((
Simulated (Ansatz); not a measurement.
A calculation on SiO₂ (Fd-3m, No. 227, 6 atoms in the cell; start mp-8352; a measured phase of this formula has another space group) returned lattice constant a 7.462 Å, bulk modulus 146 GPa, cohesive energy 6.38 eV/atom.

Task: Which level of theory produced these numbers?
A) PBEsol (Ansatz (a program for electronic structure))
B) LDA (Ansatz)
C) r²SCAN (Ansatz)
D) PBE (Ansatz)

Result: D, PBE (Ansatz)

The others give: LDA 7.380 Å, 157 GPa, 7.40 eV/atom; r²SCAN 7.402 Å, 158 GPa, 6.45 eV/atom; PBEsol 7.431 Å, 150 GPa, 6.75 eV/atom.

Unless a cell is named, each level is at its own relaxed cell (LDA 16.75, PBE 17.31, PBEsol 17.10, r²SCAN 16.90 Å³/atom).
))

Output all the lines above. Keep each one exact.

TASK RESPONSE
Simulated (Ansatz); not a measurement.
A calculation on SiO₂ (Fd-3m, No. 227, 6 atoms in the cell; start mp-8352; a measured phase of this formula has another space group) returned lattice constant a 7.462 Å, bulk modulus 146 GPa, cohesive energy 6.38 eV/atom.

Task: Which level of theory produced these numbers?
A) PBEsol (Ansatz (a program for electronic structure))
B) LDA (Ansatz)
C) r²SCAN (Ansatz)
D) PBE (Ansatz)

Result: D, PBE (Ansatz)

The others give: LDA 7.380 Å, 157 GPa, 7.40 eV/atom; r²SCAN 7.402 Å, 158 GPa, 6.45 eV/atom; PBEsol 7.431 Å, 150 GPa, 6.75 eV/atom.

Unless a cell is named, each level is at its own relaxed cell (LDA 16.75, PBE 17.31, PBEsol 17.10, r²SCAN 16.90 Å³/atom).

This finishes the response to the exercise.